[WORK ORDER]
Only the lines from the first line of the records through the line containing "Problem. How do" belong in the answer. Copy them exactly.

DATA FOR REVIEW section start

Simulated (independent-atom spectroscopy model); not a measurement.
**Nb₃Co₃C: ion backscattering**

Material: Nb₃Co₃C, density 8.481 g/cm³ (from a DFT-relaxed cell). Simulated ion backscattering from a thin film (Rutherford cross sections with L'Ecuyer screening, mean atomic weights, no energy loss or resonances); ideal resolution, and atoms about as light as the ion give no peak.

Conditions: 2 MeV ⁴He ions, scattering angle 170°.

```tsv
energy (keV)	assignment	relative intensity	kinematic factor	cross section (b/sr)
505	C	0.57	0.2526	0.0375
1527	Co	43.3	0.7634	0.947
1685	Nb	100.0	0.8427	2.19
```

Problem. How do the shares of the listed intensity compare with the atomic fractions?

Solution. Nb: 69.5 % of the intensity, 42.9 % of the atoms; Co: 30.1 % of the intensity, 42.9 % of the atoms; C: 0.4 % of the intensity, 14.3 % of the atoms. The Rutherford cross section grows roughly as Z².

DATA FOR REVIEW section end

[WRITTEN ANSWER]
Simulated (independent-atom spectroscopy model); not a measurement.
**Nb₃Co₃C: ion backscattering**

Material: Nb₃Co₃C, density 8.481 g/cm³ (from a DFT-relaxed cell). Simulated ion backscattering from a thin film (Rutherford cross sections with L'Ecuyer screening, mean atomic weights, no energy loss or resonances); ideal resolution, and atoms about as light as the ion give no peak.

Conditions: 2 MeV ⁴He ions, scattering angle 170°.

```tsv
energy (keV)	assignment	relative intensity	kinematic factor	cross section (b/sr)
505	C	0.57	0.2526	0.0375
1527	Co	43.3	0.7634	0.947
1685	Nb	100.0	0.8427	2.19
```

Problem. How do the shares of the listed intensity compare with the atomic fractions?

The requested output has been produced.